## PROVIDED INFORMATION

§ §

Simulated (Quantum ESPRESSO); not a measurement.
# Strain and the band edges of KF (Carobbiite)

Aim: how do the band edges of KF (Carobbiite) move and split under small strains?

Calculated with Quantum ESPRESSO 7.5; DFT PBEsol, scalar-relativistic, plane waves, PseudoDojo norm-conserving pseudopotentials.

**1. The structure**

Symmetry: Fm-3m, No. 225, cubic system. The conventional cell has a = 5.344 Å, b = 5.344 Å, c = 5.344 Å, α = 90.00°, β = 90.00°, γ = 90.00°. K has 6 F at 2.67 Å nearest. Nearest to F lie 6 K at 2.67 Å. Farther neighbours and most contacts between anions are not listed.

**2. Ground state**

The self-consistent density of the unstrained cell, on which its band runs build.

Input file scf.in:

§ §

Restate the material word for word, but only from its first line through the line containing "The self-consistent density".

## WRITTEN REPLY
Simulated (Quantum ESPRESSO); not a measurement.
# Strain and the band edges of KF (Carobbiite)

Aim: how do the band edges of KF (Carobbiite) move and split under small strains?

Calculated with Quantum ESPRESSO 7.5; DFT PBEsol, scalar-relativistic, plane waves, PseudoDojo norm-conserving pseudopotentials.

**1. The structure**

Symmetry: Fm-3m, No. 225, cubic system. The conventional cell has a = 5.344 Å, b = 5.344 Å, c = 5.344 Å, α = 90.00°, β = 90.00°, γ = 90.00°. K has 6 F at 2.67 Å nearest. Nearest to F lie 6 K at 2.67 Å. Farther neighbours and most contacts between anions are not listed.

**2. Ground state**

The self-consistent density of the unstrained cell, on which its band runs build.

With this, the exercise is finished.